◆ **Extracted information**:
==============================
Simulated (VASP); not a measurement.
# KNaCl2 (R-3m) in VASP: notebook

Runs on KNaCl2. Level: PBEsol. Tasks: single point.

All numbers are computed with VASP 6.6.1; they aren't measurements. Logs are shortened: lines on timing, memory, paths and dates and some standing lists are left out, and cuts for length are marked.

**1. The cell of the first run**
==============================

◆ **Exercise**:
Please give all the lines above again, exactly as they read.

◆ **Written reply**:
Simulated (VASP); not a measurement.
# KNaCl2 (R-3m) in VASP: notebook

Runs on KNaCl2. Level: PBEsol. Tasks: single point.

All numbers are computed with VASP 6.6.1; they aren't measurements. Logs are shortened: lines on timing, memory, paths and dates and some standing lists are left out, and cuts for length are marked.

**1. The cell of the first run**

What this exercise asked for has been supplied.